• • • • • • •

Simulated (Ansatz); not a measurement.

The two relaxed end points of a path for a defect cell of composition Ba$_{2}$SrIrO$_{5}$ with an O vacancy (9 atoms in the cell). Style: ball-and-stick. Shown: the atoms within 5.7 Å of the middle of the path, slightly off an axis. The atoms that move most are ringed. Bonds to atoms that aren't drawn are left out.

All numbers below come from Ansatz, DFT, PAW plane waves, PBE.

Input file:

• • • • • • •

→ Required action: Reproduce every record, making sure each one stays exactly the same.

→ Worked solution:
Simulated (Ansatz); not a measurement.

The two relaxed end points of a path for a defect cell of composition Ba$_{2}$SrIrO$_{5}$ with an O vacancy (9 atoms in the cell). Style: ball-and-stick. Shown: the atoms within 5.7 Å of the middle of the path, slightly off an axis. The atoms that move most are ringed. Bonds to atoms that aren't drawn are left out.

All numbers below come from Ansatz, DFT, PAW plane waves, PBE.

Input file:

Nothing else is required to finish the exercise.